**Entries shown**
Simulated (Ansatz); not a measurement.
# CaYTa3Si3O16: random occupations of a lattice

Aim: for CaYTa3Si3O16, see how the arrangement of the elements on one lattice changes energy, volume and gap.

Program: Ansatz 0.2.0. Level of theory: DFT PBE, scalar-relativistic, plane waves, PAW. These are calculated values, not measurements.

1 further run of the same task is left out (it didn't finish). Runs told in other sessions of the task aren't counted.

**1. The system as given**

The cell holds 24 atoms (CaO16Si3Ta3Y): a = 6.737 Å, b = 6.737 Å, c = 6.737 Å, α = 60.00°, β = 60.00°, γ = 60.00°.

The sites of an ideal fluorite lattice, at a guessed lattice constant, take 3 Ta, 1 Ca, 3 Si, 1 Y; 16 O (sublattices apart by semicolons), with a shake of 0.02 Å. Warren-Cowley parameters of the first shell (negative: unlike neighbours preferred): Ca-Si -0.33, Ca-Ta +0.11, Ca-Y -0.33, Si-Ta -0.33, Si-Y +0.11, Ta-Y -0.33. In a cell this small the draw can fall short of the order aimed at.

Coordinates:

**Brief**
In full and exactly as written, the listing is to be copied again.

**Response box**
Simulated (Ansatz); not a measurement.
# CaYTa3Si3O16: random occupations of a lattice

Aim: for CaYTa3Si3O16, see how the arrangement of the elements on one lattice changes energy, volume and gap.

Program: Ansatz 0.2.0. Level of theory: DFT PBE, scalar-relativistic, plane waves, PAW. These are calculated values, not measurements.

1 further run of the same task is left out (it didn't finish). Runs told in other sessions of the task aren't counted.

**1. The system as given**

The cell holds 24 atoms (CaO16Si3Ta3Y): a = 6.737 Å, b = 6.737 Å, c = 6.737 Å, α = 60.00°, β = 60.00°, γ = 60.00°.

The sites of an ideal fluorite lattice, at a guessed lattice constant, take 3 Ta, 1 Ca, 3 Si, 1 Y; 16 O (sublattices apart by semicolons), with a shake of 0.02 Å. Warren-Cowley parameters of the first shell (negative: unlike neighbours preferred): Ca-Si -0.33, Ca-Ta +0.11, Ca-Y -0.33, Si-Ta -0.33, Si-Y +0.11, Ta-Y -0.33. In a cell this small the draw can fall short of the order aimed at.

Coordinates:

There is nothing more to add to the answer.